== Task item ==
Every entry here should be copied exactly.

== Information supplied ==
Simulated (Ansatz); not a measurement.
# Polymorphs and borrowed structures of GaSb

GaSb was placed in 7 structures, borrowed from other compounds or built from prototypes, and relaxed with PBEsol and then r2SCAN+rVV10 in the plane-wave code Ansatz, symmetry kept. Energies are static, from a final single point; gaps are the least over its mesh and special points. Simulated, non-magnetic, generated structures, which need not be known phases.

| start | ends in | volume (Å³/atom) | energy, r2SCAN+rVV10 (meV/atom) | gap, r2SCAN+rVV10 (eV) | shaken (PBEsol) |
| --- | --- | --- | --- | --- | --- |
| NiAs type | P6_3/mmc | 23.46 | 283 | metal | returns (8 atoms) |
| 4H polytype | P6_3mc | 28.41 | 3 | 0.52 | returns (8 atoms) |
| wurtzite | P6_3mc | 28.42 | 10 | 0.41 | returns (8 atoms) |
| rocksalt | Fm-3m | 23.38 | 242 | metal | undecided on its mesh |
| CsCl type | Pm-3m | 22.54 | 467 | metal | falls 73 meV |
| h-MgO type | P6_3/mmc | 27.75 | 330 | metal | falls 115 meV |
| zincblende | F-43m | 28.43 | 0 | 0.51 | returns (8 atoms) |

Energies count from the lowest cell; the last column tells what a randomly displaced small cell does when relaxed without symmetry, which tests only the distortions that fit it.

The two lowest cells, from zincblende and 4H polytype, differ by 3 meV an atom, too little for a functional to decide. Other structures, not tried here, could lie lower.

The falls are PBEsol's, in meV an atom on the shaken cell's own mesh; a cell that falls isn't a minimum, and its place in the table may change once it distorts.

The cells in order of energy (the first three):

== Expected answer ==
Simulated (Ansatz); not a measurement.
# Polymorphs and borrowed structures of GaSb

GaSb was placed in 7 structures, borrowed from other compounds or built from prototypes, and relaxed with PBEsol and then r2SCAN+rVV10 in the plane-wave code Ansatz, symmetry kept. Energies are static, from a final single point; gaps are the least over its mesh and special points. Simulated, non-magnetic, generated structures, which need not be known phases.

| start | ends in | volume (Å³/atom) | energy, r2SCAN+rVV10 (meV/atom) | gap, r2SCAN+rVV10 (eV) | shaken (PBEsol) |
| --- | --- | --- | --- | --- | --- |
| NiAs type | P6_3/mmc | 23.46 | 283 | metal | returns (8 atoms) |
| 4H polytype | P6_3mc | 28.41 | 3 | 0.52 | returns (8 atoms) |
| wurtzite | P6_3mc | 28.42 | 10 | 0.41 | returns (8 atoms) |
| rocksalt | Fm-3m | 23.38 | 242 | metal | undecided on its mesh |
| CsCl type | Pm-3m | 22.54 | 467 | metal | falls 73 meV |
| h-MgO type | P6_3/mmc | 27.75 | 330 | metal | falls 115 meV |
| zincblende | F-43m | 28.43 | 0 | 0.51 | returns (8 atoms) |

Energies count from the lowest cell; the last column tells what a randomly displaced small cell does when relaxed without symmetry, which tests only the distortions that fit it.

The two lowest cells, from zincblende and 4H polytype, differ by 3 meV an atom, too little for a functional to decide. Other structures, not tried here, could lie lower.

The falls are PBEsol's, in meV an atom on the shaken cell's own mesh; a cell that falls isn't a minimum, and its place in the table may change once it distorts.

The cells in order of energy (the first three):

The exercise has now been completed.